- _Requirement_
Find the line holding "(Drawn from a calculation with PySCF.)" in the entries below. Give it again exactly, along with every line after it up to and including the line holding "The first picture".

※ ※ ※
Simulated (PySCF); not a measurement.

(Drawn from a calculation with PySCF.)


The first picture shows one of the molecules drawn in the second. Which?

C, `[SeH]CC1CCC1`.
※ ※ ※

- _Problem solution_
(Drawn from a calculation with PySCF.)


The first picture shows one of the molecules drawn in the second. Which?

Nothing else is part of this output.